### Action item
Reproduce the material that follows, please, but only from its first line to the line containing "Theory: Ansatz 0.2.0, UKS PBE0-D4/def2-SVP.", inclusive.

### Raw data
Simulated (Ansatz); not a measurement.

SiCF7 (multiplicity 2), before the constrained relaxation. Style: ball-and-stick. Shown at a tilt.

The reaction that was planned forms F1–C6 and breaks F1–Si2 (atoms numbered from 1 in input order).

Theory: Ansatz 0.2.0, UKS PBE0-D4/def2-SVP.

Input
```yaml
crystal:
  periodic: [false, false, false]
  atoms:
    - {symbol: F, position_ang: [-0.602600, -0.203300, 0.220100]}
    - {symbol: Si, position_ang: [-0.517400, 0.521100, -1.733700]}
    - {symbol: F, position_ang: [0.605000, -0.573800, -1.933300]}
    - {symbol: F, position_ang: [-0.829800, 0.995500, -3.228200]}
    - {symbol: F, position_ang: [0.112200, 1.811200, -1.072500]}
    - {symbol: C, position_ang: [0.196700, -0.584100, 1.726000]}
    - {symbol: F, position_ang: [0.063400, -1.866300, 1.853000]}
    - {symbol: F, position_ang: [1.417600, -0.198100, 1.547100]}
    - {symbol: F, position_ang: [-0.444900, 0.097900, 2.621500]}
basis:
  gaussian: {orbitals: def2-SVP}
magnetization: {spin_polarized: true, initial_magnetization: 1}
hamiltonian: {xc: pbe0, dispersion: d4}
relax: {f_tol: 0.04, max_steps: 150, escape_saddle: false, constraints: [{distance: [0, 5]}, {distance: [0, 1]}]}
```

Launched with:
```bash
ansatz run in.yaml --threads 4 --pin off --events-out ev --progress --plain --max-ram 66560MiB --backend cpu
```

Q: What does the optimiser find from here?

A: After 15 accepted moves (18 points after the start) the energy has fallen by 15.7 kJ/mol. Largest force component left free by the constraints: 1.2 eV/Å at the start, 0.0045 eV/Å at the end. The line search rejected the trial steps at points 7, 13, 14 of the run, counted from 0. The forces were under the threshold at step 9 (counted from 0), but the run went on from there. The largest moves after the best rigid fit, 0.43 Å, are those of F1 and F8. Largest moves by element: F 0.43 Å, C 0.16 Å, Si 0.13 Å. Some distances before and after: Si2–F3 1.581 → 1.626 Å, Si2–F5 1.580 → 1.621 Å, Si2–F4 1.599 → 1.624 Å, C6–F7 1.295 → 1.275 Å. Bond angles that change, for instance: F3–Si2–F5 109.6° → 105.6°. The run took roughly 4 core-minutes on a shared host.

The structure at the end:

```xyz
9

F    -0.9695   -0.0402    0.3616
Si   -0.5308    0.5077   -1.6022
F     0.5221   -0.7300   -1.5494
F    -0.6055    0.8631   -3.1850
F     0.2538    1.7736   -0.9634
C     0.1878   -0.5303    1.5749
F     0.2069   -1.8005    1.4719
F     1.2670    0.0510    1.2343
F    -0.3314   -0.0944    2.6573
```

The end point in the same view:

### Exercise response
Simulated (Ansatz); not a measurement.

SiCF7 (multiplicity 2), before the constrained relaxation. Style: ball-and-stick. Shown at a tilt.

The reaction that was planned forms F1–C6 and breaks F1–Si2 (atoms numbered from 1 in input order).

Theory: Ansatz 0.2.0, UKS PBE0-D4/def2-SVP.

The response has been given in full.